● WORK INSTRUCTION: Restate the full set of records exactly, word for word.

# # # # # # #

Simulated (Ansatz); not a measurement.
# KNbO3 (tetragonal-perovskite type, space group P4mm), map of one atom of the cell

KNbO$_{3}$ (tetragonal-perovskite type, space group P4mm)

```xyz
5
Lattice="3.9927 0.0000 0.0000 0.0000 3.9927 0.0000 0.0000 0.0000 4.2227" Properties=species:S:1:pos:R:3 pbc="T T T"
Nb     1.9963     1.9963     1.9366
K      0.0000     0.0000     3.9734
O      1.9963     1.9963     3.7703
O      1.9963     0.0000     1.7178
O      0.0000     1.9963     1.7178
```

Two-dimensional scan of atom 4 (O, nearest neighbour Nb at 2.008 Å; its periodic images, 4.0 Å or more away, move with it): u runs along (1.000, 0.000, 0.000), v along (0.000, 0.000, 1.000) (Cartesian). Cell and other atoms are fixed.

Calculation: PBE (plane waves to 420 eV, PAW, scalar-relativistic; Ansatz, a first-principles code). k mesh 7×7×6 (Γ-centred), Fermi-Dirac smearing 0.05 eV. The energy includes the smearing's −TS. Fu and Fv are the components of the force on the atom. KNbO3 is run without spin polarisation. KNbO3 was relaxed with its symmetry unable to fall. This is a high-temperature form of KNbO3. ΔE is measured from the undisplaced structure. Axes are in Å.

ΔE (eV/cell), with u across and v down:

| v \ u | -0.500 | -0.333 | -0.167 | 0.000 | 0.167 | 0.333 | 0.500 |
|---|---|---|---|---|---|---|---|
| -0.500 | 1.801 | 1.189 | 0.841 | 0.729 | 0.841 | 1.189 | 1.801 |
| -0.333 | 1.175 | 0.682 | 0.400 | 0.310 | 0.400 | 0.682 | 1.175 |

# # # # # # #

● TASK ANSWER:
Simulated (Ansatz); not a measurement.
# KNbO3 (tetragonal-perovskite type, space group P4mm), map of one atom of the cell

KNbO$_{3}$ (tetragonal-perovskite type, space group P4mm)

```xyz
5
Lattice="3.9927 0.0000 0.0000 0.0000 3.9927 0.0000 0.0000 0.0000 4.2227" Properties=species:S:1:pos:R:3 pbc="T T T"
Nb     1.9963     1.9963     1.9366
K      0.0000     0.0000     3.9734
O      1.9963     1.9963     3.7703
O      1.9963     0.0000     1.7178
O      0.0000     1.9963     1.7178
```

Two-dimensional scan of atom 4 (O, nearest neighbour Nb at 2.008 Å; its periodic images, 4.0 Å or more away, move with it): u runs along (1.000, 0.000, 0.000), v along (0.000, 0.000, 1.000) (Cartesian). Cell and other atoms are fixed.

Calculation: PBE (plane waves to 420 eV, PAW, scalar-relativistic; Ansatz, a first-principles code). k mesh 7×7×6 (Γ-centred), Fermi-Dirac smearing 0.05 eV. The energy includes the smearing's −TS. Fu and Fv are the components of the force on the atom. KNbO3 is run without spin polarisation. KNbO3 was relaxed with its symmetry unable to fall. This is a high-temperature form of KNbO3. ΔE is measured from the undisplaced structure. Axes are in Å.

ΔE (eV/cell), with u across and v down:

| v \ u | -0.500 | -0.333 | -0.167 | 0.000 | 0.167 | 0.333 | 0.500 |
|---|---|---|---|---|---|---|---|
| -0.500 | 1.801 | 1.189 | 0.841 | 0.729 | 0.841 | 1.189 | 1.801 |
| -0.333 | 1.175 | 0.682 | 0.400 | 0.310 | 0.400 | 0.682 | 1.175 |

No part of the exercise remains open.